• Exercise
Copy every entry exactly.

Entries provided Start Marker

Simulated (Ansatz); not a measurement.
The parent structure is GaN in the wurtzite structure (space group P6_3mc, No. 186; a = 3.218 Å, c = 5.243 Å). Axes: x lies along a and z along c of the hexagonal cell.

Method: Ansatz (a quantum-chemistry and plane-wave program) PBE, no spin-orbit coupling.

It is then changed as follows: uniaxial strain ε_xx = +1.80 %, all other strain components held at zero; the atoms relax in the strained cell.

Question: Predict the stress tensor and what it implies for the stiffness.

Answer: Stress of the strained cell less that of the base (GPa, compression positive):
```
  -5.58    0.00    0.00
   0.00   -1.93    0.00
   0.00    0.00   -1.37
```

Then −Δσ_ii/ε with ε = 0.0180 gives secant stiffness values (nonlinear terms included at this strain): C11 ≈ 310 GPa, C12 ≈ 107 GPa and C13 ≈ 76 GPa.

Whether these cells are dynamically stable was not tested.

Entries provided End Marker

• Written answer
Simulated (Ansatz); not a measurement.
The parent structure is GaN in the wurtzite structure (space group P6_3mc, No. 186; a = 3.218 Å, c = 5.243 Å). Axes: x lies along a and z along c of the hexagonal cell.

Method: Ansatz (a quantum-chemistry and plane-wave program) PBE, no spin-orbit coupling.

It is then changed as follows: uniaxial strain ε_xx = +1.80 %, all other strain components held at zero; the atoms relax in the strained cell.

Question: Predict the stress tensor and what it implies for the stiffness.

Answer: Stress of the strained cell less that of the base (GPa, compression positive):
```
  -5.58    0.00    0.00
   0.00   -1.93    0.00
   0.00    0.00   -1.37
```

Then −Δσ_ii/ε with ε = 0.0180 gives secant stiffness values (nonlinear terms included at this strain): C11 ≈ 310 GPa, C12 ≈ 107 GPa and C13 ≈ 76 GPa.

Whether these cells are dynamically stable was not tested.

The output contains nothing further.